### Raw data
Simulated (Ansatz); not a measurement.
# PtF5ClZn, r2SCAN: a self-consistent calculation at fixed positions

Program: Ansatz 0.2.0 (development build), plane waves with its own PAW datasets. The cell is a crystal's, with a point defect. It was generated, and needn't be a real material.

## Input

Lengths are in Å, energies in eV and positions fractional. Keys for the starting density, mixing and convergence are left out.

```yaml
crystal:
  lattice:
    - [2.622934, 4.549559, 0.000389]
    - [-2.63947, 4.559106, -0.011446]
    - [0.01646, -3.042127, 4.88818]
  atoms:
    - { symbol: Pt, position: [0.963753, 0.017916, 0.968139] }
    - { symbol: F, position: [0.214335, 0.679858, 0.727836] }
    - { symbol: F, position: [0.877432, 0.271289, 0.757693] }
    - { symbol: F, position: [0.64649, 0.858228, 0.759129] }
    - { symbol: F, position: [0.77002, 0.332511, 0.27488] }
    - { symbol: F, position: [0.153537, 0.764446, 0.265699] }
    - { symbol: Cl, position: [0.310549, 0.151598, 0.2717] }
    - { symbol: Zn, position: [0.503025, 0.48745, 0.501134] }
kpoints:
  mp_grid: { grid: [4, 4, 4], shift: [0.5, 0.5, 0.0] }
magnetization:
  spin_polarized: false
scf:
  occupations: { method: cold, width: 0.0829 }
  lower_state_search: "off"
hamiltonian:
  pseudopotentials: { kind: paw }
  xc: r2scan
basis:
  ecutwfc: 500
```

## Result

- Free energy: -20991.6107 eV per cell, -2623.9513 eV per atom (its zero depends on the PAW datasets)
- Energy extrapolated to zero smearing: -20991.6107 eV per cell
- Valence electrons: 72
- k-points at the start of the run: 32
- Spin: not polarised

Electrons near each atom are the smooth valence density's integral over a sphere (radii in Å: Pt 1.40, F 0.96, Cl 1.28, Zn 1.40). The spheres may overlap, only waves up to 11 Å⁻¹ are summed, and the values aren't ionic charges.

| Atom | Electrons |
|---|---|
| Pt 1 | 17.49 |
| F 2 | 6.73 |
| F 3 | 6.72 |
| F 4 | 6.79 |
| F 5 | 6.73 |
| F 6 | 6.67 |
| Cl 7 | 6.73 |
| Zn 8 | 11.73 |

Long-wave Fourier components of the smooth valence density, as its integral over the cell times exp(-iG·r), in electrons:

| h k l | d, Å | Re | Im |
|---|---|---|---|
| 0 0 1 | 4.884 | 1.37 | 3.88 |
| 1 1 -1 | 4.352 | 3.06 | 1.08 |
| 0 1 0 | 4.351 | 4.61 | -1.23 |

### Action item
Scan the entries above for the line containing "1 | 17.49 |", and copy it and all lines after it exactly, down to and including the line containing "3.06 | 1.08 |".

### Task answer
| Pt 1 | 17.49 |
| F 2 | 6.73 |
| F 3 | 6.72 |
| F 4 | 6.79 |
| F 5 | 6.73 |
| F 6 | 6.67 |
| Cl 7 | 6.73 |
| Zn 8 | 11.73 |

Long-wave Fourier components of the smooth valence density, as its integral over the cell times exp(-iG·r), in electrons:

| h k l | d, Å | Re | Im |
|---|---|---|---|
| 0 0 1 | 4.884 | 1.37 | 3.88 |
| 1 1 -1 | 4.352 | 3.06 | 1.08 |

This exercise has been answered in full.